* **Data provided**
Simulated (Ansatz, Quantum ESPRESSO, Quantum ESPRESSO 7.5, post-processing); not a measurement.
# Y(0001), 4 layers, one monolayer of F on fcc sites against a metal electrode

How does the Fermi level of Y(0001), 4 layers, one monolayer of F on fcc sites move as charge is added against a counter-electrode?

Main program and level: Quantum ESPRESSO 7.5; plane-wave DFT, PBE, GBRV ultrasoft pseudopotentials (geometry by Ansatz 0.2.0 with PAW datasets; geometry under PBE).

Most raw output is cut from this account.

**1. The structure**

* **Work request**
All lines from the records above should be copied exactly.

* **Task result**
Simulated (Ansatz, Quantum ESPRESSO, Quantum ESPRESSO 7.5, post-processing); not a measurement.
# Y(0001), 4 layers, one monolayer of F on fcc sites against a metal electrode

How does the Fermi level of Y(0001), 4 layers, one monolayer of F on fcc sites move as charge is added against a counter-electrode?

Main program and level: Quantum ESPRESSO 7.5; plane-wave DFT, PBE, GBRV ultrasoft pseudopotentials (geometry by Ansatz 0.2.0 with PAW datasets; geometry under PBE).

Most raw output is cut from this account.

**1. The structure**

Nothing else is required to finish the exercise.